> _RECORDS PROVIDED_:
+ + +

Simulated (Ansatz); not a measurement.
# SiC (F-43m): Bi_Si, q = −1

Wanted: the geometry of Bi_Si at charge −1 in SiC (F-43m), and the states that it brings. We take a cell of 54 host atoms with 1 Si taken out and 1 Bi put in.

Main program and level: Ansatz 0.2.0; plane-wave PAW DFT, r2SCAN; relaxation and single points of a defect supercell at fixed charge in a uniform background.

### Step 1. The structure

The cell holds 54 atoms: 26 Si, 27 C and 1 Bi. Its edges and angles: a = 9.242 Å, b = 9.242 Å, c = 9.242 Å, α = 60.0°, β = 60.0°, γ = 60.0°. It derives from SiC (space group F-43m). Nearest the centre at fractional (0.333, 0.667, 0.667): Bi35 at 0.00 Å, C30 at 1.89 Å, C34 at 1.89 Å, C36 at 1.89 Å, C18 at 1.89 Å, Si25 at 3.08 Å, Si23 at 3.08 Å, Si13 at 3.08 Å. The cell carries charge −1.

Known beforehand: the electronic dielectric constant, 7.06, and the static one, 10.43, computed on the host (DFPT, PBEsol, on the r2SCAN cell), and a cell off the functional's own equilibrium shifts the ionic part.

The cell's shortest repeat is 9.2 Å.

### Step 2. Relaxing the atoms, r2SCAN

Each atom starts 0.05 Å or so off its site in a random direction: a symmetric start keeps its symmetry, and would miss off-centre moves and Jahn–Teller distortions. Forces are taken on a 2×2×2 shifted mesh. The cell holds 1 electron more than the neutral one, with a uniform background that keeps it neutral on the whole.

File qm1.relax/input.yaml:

+ + +

> _TASK ITEM_: Please transcribe exactly the lines above from the line that has "Known beforehand: the" up to and including the line that has "### Step 2. Relaxing the atoms, r2SCAN"; no other line belongs in the answer.

> _TASK OUTPUT_:
Known beforehand: the electronic dielectric constant, 7.06, and the static one, 10.43, computed on the host (DFPT, PBEsol, on the r2SCAN cell), and a cell off the functional's own equilibrium shifts the ionic part.

The cell's shortest repeat is 9.2 Å.

### Step 2. Relaxing the atoms, r2SCAN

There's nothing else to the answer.